From the data below, repeat exactly the lines from the line with "single point |" to the line with "NBANDS = 35 |", both included.

== Extracted records ==

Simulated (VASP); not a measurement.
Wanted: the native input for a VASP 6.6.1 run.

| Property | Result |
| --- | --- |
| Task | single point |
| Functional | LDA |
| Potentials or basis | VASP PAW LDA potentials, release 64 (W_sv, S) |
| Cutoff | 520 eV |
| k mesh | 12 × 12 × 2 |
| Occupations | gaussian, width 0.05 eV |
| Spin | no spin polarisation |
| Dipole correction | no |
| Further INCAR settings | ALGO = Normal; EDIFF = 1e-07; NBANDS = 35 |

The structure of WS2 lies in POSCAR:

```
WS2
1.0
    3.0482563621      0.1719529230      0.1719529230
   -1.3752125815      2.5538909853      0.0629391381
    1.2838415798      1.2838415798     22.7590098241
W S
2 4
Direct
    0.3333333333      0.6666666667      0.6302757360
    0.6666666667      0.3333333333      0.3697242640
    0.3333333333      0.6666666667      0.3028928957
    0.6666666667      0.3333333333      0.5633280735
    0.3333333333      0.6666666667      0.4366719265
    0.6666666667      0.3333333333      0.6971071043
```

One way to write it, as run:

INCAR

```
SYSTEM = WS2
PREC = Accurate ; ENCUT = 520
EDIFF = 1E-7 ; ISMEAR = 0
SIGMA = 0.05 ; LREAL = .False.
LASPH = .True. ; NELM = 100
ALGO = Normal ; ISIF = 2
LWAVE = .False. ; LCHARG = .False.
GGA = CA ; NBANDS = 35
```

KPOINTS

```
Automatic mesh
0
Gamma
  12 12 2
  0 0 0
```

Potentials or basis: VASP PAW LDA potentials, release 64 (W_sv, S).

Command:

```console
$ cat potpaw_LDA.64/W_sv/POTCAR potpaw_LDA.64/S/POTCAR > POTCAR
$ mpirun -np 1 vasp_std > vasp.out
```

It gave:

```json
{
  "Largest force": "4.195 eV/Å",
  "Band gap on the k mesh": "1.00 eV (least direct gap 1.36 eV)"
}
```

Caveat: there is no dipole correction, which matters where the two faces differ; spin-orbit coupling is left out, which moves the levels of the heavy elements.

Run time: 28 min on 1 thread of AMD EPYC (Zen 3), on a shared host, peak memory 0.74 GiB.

===

◆ Answer section ◆
| Task | single point |
| Functional | LDA |
| Potentials or basis | VASP PAW LDA potentials, release 64 (W_sv, S) |
| Cutoff | 520 eV |
| k mesh | 12 × 12 × 2 |
| Occupations | gaussian, width 0.05 eV |
| Spin | no spin polarisation |
| Dipole correction | no |
| Further INCAR settings | ALGO = Normal; EDIFF = 1e-07; NBANDS = 35 |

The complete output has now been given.